<<<<
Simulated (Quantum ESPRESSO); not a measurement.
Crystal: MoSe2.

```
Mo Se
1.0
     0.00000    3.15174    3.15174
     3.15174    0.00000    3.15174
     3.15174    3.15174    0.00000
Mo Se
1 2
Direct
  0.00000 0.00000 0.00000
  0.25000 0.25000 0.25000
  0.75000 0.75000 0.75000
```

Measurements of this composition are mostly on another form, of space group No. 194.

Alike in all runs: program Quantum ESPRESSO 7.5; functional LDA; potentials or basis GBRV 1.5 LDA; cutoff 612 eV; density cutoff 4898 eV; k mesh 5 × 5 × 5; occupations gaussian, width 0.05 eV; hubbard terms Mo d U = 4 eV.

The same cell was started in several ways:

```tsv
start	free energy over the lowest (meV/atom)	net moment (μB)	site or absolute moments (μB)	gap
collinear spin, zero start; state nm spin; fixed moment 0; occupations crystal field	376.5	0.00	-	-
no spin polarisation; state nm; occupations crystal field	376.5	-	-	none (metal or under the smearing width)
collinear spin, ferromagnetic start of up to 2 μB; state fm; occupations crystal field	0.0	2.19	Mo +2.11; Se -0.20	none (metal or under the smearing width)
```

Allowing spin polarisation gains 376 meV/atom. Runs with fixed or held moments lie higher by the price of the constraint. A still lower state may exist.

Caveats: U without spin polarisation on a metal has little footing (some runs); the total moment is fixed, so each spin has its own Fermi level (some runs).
>>>>

[Action item]: Could you please retype the lines from the start of the data through the line with "Measurements of this", both included, and nothing else?

[Answer section]:
Simulated (Quantum ESPRESSO); not a measurement.
Crystal: MoSe2.

```
Mo Se
1.0
     0.00000    3.15174    3.15174
     3.15174    0.00000    3.15174
     3.15174    3.15174    0.00000
Mo Se
1 2
Direct
  0.00000 0.00000 0.00000
  0.25000 0.25000 0.25000
  0.75000 0.75000 0.75000
```

Measurements of this composition are mostly on another form, of space group No. 194.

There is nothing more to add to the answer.